§ **Requirement**
Produce an exact copy of the lines below, starting at the first and ending with the line containing "# AlGa₃N₄: an alloy's bands".

§ **Data listing**
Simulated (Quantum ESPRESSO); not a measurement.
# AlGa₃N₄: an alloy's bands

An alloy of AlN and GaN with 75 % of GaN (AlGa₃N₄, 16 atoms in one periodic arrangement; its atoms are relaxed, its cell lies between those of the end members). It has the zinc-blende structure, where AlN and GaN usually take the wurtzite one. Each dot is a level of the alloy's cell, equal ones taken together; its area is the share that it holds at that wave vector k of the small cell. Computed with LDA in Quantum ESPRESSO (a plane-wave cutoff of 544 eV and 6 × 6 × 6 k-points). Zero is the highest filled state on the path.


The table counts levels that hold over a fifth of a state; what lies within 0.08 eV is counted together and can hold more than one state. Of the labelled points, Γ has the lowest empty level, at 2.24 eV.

§ **Response box**
Simulated (Quantum ESPRESSO); not a measurement.
# AlGa₃N₄: an alloy's bands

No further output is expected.